WORK INSTRUCTION: Can you print every record below exactly as written?

MATERIAL PROVIDED:
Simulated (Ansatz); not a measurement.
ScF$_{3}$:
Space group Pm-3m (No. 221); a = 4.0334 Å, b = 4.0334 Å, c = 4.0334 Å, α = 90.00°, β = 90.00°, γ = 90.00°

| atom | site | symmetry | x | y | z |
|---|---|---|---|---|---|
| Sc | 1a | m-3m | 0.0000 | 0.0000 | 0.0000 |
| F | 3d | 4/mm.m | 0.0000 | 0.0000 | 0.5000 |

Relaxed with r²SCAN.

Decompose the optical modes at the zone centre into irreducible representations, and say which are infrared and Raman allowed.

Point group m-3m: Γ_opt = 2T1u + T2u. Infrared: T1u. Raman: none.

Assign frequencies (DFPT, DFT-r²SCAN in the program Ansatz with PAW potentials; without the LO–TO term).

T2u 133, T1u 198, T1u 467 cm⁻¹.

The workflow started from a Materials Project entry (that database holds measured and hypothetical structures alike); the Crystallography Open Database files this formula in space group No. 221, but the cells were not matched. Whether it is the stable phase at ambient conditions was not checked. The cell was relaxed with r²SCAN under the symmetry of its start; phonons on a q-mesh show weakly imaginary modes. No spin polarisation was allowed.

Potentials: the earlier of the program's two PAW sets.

EXERCISE ANSWER:
Simulated (Ansatz); not a measurement.
ScF$_{3}$:
Space group Pm-3m (No. 221); a = 4.0334 Å, b = 4.0334 Å, c = 4.0334 Å, α = 90.00°, β = 90.00°, γ = 90.00°

| atom | site | symmetry | x | y | z |
|---|---|---|---|---|---|
| Sc | 1a | m-3m | 0.0000 | 0.0000 | 0.0000 |
| F | 3d | 4/mm.m | 0.0000 | 0.0000 | 0.5000 |

Relaxed with r²SCAN.

Decompose the optical modes at the zone centre into irreducible representations, and say which are infrared and Raman allowed.

Point group m-3m: Γ_opt = 2T1u + T2u. Infrared: T1u. Raman: none.

Assign frequencies (DFPT, DFT-r²SCAN in the program Ansatz with PAW potentials; without the LO–TO term).

T2u 133, T1u 198, T1u 467 cm⁻¹.

The workflow started from a Materials Project entry (that database holds measured and hypothetical structures alike); the Crystallography Open Database files this formula in space group No. 221, but the cells were not matched. Whether it is the stable phase at ambient conditions was not checked. The cell was relaxed with r²SCAN under the symmetry of its start; phonons on a q-mesh show weakly imaginary modes. No spin polarisation was allowed.

Potentials: the earlier of the program's two PAW sets.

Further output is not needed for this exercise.